Brief: Lines from the top of the entries down to the line with "(A) two layers" must be set down exactly as they stand, with both ends retained.

Source data:
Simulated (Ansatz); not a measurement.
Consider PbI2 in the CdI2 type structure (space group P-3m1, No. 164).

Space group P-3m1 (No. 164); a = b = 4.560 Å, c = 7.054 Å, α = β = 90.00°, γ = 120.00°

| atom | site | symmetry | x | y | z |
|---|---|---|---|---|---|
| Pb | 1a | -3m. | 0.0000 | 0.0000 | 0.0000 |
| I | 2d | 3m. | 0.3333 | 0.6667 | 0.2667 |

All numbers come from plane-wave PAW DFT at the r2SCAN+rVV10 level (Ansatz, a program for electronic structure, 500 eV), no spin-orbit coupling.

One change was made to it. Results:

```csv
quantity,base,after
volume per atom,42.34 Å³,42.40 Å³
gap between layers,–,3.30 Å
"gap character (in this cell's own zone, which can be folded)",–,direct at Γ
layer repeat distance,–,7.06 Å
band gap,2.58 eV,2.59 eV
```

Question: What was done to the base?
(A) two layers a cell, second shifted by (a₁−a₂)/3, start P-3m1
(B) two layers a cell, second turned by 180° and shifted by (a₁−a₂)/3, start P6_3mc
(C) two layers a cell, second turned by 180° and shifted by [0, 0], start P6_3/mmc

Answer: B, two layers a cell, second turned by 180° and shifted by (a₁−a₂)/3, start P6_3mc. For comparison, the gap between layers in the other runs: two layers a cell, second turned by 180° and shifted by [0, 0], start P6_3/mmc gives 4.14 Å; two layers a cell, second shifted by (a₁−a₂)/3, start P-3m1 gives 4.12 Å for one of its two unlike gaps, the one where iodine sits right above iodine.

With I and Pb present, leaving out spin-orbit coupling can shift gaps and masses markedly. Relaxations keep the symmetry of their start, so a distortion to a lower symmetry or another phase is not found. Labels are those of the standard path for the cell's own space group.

Solution:
Simulated (Ansatz); not a measurement.
Consider PbI2 in the CdI2 type structure (space group P-3m1, No. 164).

Space group P-3m1 (No. 164); a = b = 4.560 Å, c = 7.054 Å, α = β = 90.00°, γ = 120.00°

| atom | site | symmetry | x | y | z |
|---|---|---|---|---|---|
| Pb | 1a | -3m. | 0.0000 | 0.0000 | 0.0000 |
| I | 2d | 3m. | 0.3333 | 0.6667 | 0.2667 |

All numbers come from plane-wave PAW DFT at the r2SCAN+rVV10 level (Ansatz, a program for electronic structure, 500 eV), no spin-orbit coupling.

One change was made to it. Results:

```csv
quantity,base,after
volume per atom,42.34 Å³,42.40 Å³
gap between layers,–,3.30 Å
"gap character (in this cell's own zone, which can be folded)",–,direct at Γ
layer repeat distance,–,7.06 Å
band gap,2.58 eV,2.59 eV
```

Question: What was done to the base?
(A) two layers a cell, second shifted by (a₁−a₂)/3, start P-3m1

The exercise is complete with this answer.